SUPPLIED ENTRIES —
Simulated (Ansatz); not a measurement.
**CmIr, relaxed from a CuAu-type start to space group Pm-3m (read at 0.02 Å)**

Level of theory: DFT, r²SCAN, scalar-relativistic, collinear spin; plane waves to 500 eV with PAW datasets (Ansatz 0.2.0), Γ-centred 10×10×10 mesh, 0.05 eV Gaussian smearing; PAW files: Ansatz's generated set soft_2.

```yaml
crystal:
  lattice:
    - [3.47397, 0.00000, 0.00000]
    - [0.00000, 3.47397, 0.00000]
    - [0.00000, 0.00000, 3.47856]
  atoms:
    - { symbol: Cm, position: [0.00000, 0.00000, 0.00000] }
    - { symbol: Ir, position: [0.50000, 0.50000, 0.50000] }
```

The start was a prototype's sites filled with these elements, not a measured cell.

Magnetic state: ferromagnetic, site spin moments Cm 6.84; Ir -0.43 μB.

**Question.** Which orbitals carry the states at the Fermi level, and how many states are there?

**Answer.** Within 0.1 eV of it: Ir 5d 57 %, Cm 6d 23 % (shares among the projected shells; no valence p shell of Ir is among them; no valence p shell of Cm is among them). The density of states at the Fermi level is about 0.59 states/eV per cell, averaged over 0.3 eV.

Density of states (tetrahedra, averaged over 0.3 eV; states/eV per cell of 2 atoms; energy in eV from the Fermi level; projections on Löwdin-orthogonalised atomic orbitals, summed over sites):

WORK INSTRUCTION — Output the data exactly, from the first line through the line that holds "over 0.3 eV.", so that no later line appears.

EXERCISE RESULT —
Simulated (Ansatz); not a measurement.
**CmIr, relaxed from a CuAu-type start to space group Pm-3m (read at 0.02 Å)**

Level of theory: DFT, r²SCAN, scalar-relativistic, collinear spin; plane waves to 500 eV with PAW datasets (Ansatz 0.2.0), Γ-centred 10×10×10 mesh, 0.05 eV Gaussian smearing; PAW files: Ansatz's generated set soft_2.

```yaml
crystal:
  lattice:
    - [3.47397, 0.00000, 0.00000]
    - [0.00000, 3.47397, 0.00000]
    - [0.00000, 0.00000, 3.47856]
  atoms:
    - { symbol: Cm, position: [0.00000, 0.00000, 0.00000] }
    - { symbol: Ir, position: [0.50000, 0.50000, 0.50000] }
```

The start was a prototype's sites filled with these elements, not a measured cell.

Magnetic state: ferromagnetic, site spin moments Cm 6.84; Ir -0.43 μB.

**Question.** Which orbitals carry the states at the Fermi level, and how many states are there?

**Answer.** Within 0.1 eV of it: Ir 5d 57 %, Cm 6d 23 % (shares among the projected shells; no valence p shell of Ir is among them; no valence p shell of Cm is among them). The density of states at the Fermi level is about 0.59 states/eV per cell, averaged over 0.3 eV.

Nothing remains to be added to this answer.